> [WORK ORDER]: In full and word for word, copy the records that follow.

[DATASET CONTENT Boundary: Start]

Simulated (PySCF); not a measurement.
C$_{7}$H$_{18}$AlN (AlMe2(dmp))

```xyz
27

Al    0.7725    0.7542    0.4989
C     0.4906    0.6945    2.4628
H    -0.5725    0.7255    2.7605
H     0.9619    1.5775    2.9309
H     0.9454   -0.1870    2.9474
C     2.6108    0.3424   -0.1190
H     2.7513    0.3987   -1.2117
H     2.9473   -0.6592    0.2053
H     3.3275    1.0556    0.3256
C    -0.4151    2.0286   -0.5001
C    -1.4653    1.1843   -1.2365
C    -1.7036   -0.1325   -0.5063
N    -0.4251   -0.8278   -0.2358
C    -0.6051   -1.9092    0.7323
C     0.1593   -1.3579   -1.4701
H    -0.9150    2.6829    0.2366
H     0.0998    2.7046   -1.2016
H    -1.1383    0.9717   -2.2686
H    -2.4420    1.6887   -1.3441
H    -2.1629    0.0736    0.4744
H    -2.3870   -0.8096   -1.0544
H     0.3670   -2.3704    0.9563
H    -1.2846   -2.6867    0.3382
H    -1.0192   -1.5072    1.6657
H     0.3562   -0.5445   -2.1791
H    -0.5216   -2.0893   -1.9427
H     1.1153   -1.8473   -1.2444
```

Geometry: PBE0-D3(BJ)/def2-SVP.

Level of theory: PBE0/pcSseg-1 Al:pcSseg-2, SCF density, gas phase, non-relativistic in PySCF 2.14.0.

[DATASET CONTENT Boundary: End]

> [TASK RESULT]:
Simulated (PySCF); not a measurement.
C$_{7}$H$_{18}$AlN (AlMe2(dmp))

```xyz
27

Al    0.7725    0.7542    0.4989
C     0.4906    0.6945    2.4628
H    -0.5725    0.7255    2.7605
H     0.9619    1.5775    2.9309
H     0.9454   -0.1870    2.9474
C     2.6108    0.3424   -0.1190
H     2.7513    0.3987   -1.2117
H     2.9473   -0.6592    0.2053
H     3.3275    1.0556    0.3256
C    -0.4151    2.0286   -0.5001
C    -1.4653    1.1843   -1.2365
C    -1.7036   -0.1325   -0.5063
N    -0.4251   -0.8278   -0.2358
C    -0.6051   -1.9092    0.7323
C     0.1593   -1.3579   -1.4701
H    -0.9150    2.6829    0.2366
H     0.0998    2.7046   -1.2016
H    -1.1383    0.9717   -2.2686
H    -2.4420    1.6887   -1.3441
H    -2.1629    0.0736    0.4744
H    -2.3870   -0.8096   -1.0544
H     0.3670   -2.3704    0.9563
H    -1.2846   -2.6867    0.3382
H    -1.0192   -1.5072    1.6657
H     0.3562   -0.5445   -2.1791
H    -0.5216   -2.0893   -1.9427
H     1.1153   -1.8473   -1.2444
```

Geometry: PBE0-D3(BJ)/def2-SVP.

Level of theory: PBE0/pcSseg-1 Al:pcSseg-2, SCF density, gas phase, non-relativistic in PySCF 2.14.0.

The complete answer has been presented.